**Available data:**
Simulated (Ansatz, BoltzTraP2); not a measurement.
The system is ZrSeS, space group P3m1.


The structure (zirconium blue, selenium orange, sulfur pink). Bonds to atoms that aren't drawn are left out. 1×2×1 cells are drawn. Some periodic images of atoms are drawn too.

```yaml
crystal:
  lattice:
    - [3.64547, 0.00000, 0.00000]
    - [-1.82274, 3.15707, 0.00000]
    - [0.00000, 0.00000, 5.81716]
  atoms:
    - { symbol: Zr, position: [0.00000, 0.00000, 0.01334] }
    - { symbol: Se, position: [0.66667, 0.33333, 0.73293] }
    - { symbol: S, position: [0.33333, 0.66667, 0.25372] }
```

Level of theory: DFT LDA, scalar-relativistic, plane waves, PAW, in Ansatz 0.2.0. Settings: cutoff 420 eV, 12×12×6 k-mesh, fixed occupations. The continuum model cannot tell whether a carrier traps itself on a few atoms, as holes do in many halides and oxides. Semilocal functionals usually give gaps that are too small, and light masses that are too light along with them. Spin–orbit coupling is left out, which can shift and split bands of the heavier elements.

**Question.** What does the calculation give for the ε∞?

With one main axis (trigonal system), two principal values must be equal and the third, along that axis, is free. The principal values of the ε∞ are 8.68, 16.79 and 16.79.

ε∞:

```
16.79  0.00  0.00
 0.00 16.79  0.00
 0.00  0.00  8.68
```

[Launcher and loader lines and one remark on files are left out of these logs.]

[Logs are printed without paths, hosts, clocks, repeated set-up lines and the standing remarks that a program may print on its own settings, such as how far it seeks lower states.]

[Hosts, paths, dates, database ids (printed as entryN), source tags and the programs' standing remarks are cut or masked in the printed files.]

**Exercise:** Begin with the line above that has "The structure (zirconium" and continue through the line that has "[Logs are printed", setting each one down exactly. Stop there.

**Your solution:**
The structure (zirconium blue, selenium orange, sulfur pink). Bonds to atoms that aren't drawn are left out. 1×2×1 cells are drawn. Some periodic images of atoms are drawn too.

```yaml
crystal:
  lattice:
    - [3.64547, 0.00000, 0.00000]
    - [-1.82274, 3.15707, 0.00000]
    - [0.00000, 0.00000, 5.81716]
  atoms:
    - { symbol: Zr, position: [0.00000, 0.00000, 0.01334] }
    - { symbol: Se, position: [0.66667, 0.33333, 0.73293] }
    - { symbol: S, position: [0.33333, 0.66667, 0.25372] }
```

Level of theory: DFT LDA, scalar-relativistic, plane waves, PAW, in Ansatz 0.2.0. Settings: cutoff 420 eV, 12×12×6 k-mesh, fixed occupations. The continuum model cannot tell whether a carrier traps itself on a few atoms, as holes do in many halides and oxides. Semilocal functionals usually give gaps that are too small, and light masses that are too light along with them. Spin–orbit coupling is left out, which can shift and split bands of the heavier elements.

**Question.** What does the calculation give for the ε∞?

With one main axis (trigonal system), two principal values must be equal and the third, along that axis, is free. The principal values of the ε∞ are 8.68, 16.79 and 16.79.

ε∞:

```
16.79  0.00  0.00
 0.00 16.79  0.00
 0.00  0.00  8.68
```

[Launcher and loader lines and one remark on files are left out of these logs.]

[Logs are printed without paths, hosts, clocks, repeated set-up lines and the standing remarks that a program may print on its own settings, such as how far it seeks lower states.]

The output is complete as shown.